>>>
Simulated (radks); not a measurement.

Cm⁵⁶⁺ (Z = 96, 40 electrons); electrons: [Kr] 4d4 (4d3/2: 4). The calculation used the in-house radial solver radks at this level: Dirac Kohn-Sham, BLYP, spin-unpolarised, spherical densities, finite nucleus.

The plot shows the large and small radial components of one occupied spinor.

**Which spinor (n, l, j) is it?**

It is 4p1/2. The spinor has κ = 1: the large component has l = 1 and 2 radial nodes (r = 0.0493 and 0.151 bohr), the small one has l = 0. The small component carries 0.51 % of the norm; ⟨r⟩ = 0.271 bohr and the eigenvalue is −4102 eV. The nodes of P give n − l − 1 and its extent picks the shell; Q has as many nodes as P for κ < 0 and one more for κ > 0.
<<<

WORK INSTRUCTION >> Copy out word for word each line of the listing, from the very first line down to the line containing "j) is it?**", and stop after that line.

TASK RESULT >>
Simulated (radks); not a measurement.

Cm⁵⁶⁺ (Z = 96, 40 electrons); electrons: [Kr] 4d4 (4d3/2: 4). The calculation used the in-house radial solver radks at this level: Dirac Kohn-Sham, BLYP, spin-unpolarised, spherical densities, finite nucleus.

The plot shows the large and small radial components of one occupied spinor.

**Which spinor (n, l, j) is it?**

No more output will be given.